▸ **Activity**: Go through the entries below from the first line and output each one exactly, up to and including the line with "All numbers below".

▸ **Entries shown**:
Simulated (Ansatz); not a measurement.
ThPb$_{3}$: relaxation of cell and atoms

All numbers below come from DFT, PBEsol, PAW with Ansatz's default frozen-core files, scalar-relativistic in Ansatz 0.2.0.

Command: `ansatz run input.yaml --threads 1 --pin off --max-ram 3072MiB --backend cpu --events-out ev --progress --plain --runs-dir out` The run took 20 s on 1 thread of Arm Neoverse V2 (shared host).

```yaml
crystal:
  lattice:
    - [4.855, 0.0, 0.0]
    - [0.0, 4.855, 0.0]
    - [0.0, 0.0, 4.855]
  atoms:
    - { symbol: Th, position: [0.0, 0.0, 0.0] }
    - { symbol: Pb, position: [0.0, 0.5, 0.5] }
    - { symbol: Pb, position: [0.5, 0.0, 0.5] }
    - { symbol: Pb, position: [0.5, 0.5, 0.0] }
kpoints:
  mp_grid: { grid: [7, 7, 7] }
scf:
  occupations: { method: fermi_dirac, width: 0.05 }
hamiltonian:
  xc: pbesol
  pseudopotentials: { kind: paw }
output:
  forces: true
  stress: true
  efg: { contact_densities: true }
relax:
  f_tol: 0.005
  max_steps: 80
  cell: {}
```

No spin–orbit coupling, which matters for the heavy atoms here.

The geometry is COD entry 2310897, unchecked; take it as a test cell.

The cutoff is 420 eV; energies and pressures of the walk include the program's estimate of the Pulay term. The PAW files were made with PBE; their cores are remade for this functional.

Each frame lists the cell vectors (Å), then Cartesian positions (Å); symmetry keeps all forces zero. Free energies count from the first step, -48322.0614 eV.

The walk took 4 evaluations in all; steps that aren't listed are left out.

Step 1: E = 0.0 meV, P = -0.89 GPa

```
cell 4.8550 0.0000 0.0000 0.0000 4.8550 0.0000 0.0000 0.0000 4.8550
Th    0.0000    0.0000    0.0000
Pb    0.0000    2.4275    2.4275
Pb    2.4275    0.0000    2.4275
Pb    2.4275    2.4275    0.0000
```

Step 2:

▸ **Exercise answer**:
Simulated (Ansatz); not a measurement.
ThPb$_{3}$: relaxation of cell and atoms

All numbers below come from DFT, PBEsol, PAW with Ansatz's default frozen-core files, scalar-relativistic in Ansatz 0.2.0.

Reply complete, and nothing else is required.